--- --- ---
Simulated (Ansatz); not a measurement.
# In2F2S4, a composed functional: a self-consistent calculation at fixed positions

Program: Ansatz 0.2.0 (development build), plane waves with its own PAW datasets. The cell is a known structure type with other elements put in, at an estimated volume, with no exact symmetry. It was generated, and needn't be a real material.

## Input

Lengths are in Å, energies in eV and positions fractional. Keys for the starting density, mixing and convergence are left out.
--- --- ---

**Work request**
Output an exact copy of the listing.

**Written answer**
Simulated (Ansatz); not a measurement.
# In2F2S4, a composed functional: a self-consistent calculation at fixed positions

Program: Ansatz 0.2.0 (development build), plane waves with its own PAW datasets. The cell is a known structure type with other elements put in, at an estimated volume, with no exact symmetry. It was generated, and needn't be a real material.

## Input

Lengths are in Å, energies in eV and positions fractional. Keys for the starting density, mixing and convergence are left out.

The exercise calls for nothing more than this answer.